■ BRIEF:
Transcribe each line of the material exactly as it stands.

■ EXTRACTED DATA:
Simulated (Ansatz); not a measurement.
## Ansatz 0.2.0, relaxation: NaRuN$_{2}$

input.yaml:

■ REPLY:
Simulated (Ansatz); not a measurement.
## Ansatz 0.2.0, relaxation: NaRuN$_{2}$

input.yaml:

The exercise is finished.